> _Work order_
Write out the whole listing word for word.

> _Dataset records_
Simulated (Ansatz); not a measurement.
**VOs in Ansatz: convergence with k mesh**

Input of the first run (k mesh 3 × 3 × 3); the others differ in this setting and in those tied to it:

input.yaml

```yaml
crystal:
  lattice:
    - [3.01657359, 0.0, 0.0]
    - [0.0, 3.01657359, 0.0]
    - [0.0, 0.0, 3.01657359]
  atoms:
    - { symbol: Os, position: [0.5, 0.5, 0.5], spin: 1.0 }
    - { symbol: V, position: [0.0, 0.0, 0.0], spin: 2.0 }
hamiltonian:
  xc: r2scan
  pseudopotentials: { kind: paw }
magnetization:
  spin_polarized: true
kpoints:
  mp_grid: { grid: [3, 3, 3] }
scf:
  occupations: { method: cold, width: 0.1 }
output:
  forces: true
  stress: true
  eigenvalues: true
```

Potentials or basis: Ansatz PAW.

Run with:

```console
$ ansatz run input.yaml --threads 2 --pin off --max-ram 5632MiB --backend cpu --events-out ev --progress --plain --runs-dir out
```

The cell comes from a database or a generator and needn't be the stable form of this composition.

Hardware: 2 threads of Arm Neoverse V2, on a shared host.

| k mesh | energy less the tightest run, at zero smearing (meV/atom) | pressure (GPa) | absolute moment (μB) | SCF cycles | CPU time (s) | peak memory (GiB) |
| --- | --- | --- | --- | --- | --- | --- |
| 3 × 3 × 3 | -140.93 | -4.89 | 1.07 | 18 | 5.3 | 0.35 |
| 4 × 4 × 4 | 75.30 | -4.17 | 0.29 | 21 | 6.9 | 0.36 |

> _Response area_
Simulated (Ansatz); not a measurement.
**VOs in Ansatz: convergence with k mesh**

Input of the first run (k mesh 3 × 3 × 3); the others differ in this setting and in those tied to it:

input.yaml

```yaml
crystal:
  lattice:
    - [3.01657359, 0.0, 0.0]
    - [0.0, 3.01657359, 0.0]
    - [0.0, 0.0, 3.01657359]
  atoms:
    - { symbol: Os, position: [0.5, 0.5, 0.5], spin: 1.0 }
    - { symbol: V, position: [0.0, 0.0, 0.0], spin: 2.0 }
hamiltonian:
  xc: r2scan
  pseudopotentials: { kind: paw }
magnetization:
  spin_polarized: true
kpoints:
  mp_grid: { grid: [3, 3, 3] }
scf:
  occupations: { method: cold, width: 0.1 }
output:
  forces: true
  stress: true
  eigenvalues: true
```

Potentials or basis: Ansatz PAW.

Run with:

```console
$ ansatz run input.yaml --threads 2 --pin off --max-ram 5632MiB --backend cpu --events-out ev --progress --plain --runs-dir out
```

The cell comes from a database or a generator and needn't be the stable form of this composition.

Hardware: 2 threads of Arm Neoverse V2, on a shared host.

| k mesh | energy less the tightest run, at zero smearing (meV/atom) | pressure (GPa) | absolute moment (μB) | SCF cycles | CPU time (s) | peak memory (GiB) |
| --- | --- | --- | --- | --- | --- | --- |
| 3 × 3 × 3 | -140.93 | -4.89 | 1.07 | 18 | 5.3 | 0.35 |
| 4 × 4 × 4 | 75.30 | -4.17 | 0.29 | 21 | 6.9 | 0.36 |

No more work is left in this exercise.